→ Activity: Please copy the leading lines of the entries below exactly, concluding with the line in which "Ansatz run, GdAg" occurs.

→ Material supplied:
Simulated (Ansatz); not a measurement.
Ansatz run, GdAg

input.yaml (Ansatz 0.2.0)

→ Task output:
Simulated (Ansatz); not a measurement.
Ansatz run, GdAg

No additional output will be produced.